^^^^^^^^

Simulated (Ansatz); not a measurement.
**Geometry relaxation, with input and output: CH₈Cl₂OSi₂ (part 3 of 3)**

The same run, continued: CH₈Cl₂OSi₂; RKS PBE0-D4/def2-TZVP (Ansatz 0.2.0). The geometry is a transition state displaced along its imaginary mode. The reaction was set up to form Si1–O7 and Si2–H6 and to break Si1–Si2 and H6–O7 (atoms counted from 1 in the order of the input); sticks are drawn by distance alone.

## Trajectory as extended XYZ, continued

^^^^^^^^

**Required action:**
Please repeat the material exactly as it appears above.

**Exercise answer:**
Simulated (Ansatz); not a measurement.
**Geometry relaxation, with input and output: CH₈Cl₂OSi₂ (part 3 of 3)**

The same run, continued: CH₈Cl₂OSi₂; RKS PBE0-D4/def2-TZVP (Ansatz 0.2.0). The geometry is a transition state displaced along its imaginary mode. The reaction was set up to form Si1–O7 and Si2–H6 and to break Si1–Si2 and H6–O7 (atoms counted from 1 in the order of the input); sticks are drawn by distance alone.

## Trajectory as extended XYZ, continued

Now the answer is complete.